**RECORDED DATA:**
[Start of Attachment]

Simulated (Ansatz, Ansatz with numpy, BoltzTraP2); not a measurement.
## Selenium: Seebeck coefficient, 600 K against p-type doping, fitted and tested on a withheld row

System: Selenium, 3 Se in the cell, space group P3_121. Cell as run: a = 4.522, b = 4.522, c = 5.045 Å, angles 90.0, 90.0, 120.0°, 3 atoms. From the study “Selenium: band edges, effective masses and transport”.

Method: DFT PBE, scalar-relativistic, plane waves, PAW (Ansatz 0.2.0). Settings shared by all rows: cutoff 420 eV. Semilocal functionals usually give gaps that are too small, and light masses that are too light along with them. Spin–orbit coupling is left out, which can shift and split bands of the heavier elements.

[End of Attachment]

**WORK TASK:** Retype each entry exactly, missing none.

**EXERCISE ANSWER:**
Simulated (Ansatz, Ansatz with numpy, BoltzTraP2); not a measurement.
## Selenium: Seebeck coefficient, 600 K against p-type doping, fitted and tested on a withheld row

System: Selenium, 3 Se in the cell, space group P3_121. Cell as run: a = 4.522, b = 4.522, c = 5.045 Å, angles 90.0, 90.0, 120.0°, 3 atoms. From the study “Selenium: band edges, effective masses and transport”.

Method: DFT PBE, scalar-relativistic, plane waves, PAW (Ansatz 0.2.0). Settings shared by all rows: cutoff 420 eV. Semilocal functionals usually give gaps that are too small, and light masses that are too light along with them. Spin–orbit coupling is left out, which can shift and split bands of the heavier elements.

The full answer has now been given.